[Assigned task] The first line of the data below and every line after it, through the one with "# X-ray reflectivity of GaP / BN / SiC", must be transcribed without change.

[Data excerpts]
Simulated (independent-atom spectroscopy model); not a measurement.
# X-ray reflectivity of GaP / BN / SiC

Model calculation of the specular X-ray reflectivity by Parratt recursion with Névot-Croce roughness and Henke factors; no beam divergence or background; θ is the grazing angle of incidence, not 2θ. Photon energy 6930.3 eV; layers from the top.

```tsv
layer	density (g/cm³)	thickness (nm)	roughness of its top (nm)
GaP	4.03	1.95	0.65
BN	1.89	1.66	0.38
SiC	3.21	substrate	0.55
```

[Task answer]
Simulated (independent-atom spectroscopy model); not a measurement.
# X-ray reflectivity of GaP / BN / SiC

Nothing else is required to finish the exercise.